▸ **ACTIVITY**:
Word for word, restate the lines of the material below from its first line through the one containing "Question: What does". Omit the rest.

▸ **STUDY MATERIAL**:
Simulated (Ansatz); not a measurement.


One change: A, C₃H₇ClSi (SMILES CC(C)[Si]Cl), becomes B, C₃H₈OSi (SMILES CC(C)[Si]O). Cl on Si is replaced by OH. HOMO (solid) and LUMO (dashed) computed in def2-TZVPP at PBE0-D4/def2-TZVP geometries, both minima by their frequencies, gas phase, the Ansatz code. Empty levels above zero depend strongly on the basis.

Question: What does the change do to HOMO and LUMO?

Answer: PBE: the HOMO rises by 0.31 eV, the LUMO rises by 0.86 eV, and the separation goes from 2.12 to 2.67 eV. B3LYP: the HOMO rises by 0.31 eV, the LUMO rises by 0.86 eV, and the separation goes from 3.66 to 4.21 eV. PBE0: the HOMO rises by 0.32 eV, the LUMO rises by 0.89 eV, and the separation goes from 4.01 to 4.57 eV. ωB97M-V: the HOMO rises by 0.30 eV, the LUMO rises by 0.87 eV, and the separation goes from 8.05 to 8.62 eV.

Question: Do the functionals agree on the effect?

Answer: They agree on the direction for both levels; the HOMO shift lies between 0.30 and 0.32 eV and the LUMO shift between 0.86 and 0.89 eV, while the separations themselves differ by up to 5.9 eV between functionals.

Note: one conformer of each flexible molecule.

▸ **EXERCISE ANSWER**:
Simulated (Ansatz); not a measurement.


One change: A, C₃H₇ClSi (SMILES CC(C)[Si]Cl), becomes B, C₃H₈OSi (SMILES CC(C)[Si]O). Cl on Si is replaced by OH. HOMO (solid) and LUMO (dashed) computed in def2-TZVPP at PBE0-D4/def2-TZVP geometries, both minima by their frequencies, gas phase, the Ansatz code. Empty levels above zero depend strongly on the basis.

Question: What does the change do to HOMO and LUMO?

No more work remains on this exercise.